Exercise:
Nothing in the entries should change; repeat them exactly.

------------------------------------------------------------

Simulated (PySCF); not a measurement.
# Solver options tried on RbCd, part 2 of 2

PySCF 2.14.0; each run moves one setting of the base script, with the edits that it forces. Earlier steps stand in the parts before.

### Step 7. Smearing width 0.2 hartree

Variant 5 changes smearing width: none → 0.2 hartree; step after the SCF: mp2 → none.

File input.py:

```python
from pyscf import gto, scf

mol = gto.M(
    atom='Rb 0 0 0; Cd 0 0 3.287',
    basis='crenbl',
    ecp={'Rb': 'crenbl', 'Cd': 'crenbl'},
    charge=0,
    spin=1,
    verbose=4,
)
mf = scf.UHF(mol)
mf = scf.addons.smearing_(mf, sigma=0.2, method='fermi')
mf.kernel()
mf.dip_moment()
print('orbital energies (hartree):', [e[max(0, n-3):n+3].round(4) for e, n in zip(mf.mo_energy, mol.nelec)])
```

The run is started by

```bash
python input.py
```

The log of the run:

------------------------------------------------------------

Answer box:
Simulated (PySCF); not a measurement.
# Solver options tried on RbCd, part 2 of 2

PySCF 2.14.0; each run moves one setting of the base script, with the edits that it forces. Earlier steps stand in the parts before.

### Step 7. Smearing width 0.2 hartree

Variant 5 changes smearing width: none → 0.2 hartree; step after the SCF: mp2 → none.

File input.py:

```python
from pyscf import gto, scf

mol = gto.M(
    atom='Rb 0 0 0; Cd 0 0 3.287',
    basis='crenbl',
    ecp={'Rb': 'crenbl', 'Cd': 'crenbl'},
    charge=0,
    spin=1,
    verbose=4,
)
mf = scf.UHF(mol)
mf = scf.addons.smearing_(mf, sigma=0.2, method='fermi')
mf.kernel()
mf.dip_moment()
print('orbital energies (hartree):', [e[max(0, n-3):n+3].round(4) for e, n in zip(mf.mo_energy, mol.nelec)])
```

The run is started by

```bash
python input.py
```

The log of the run:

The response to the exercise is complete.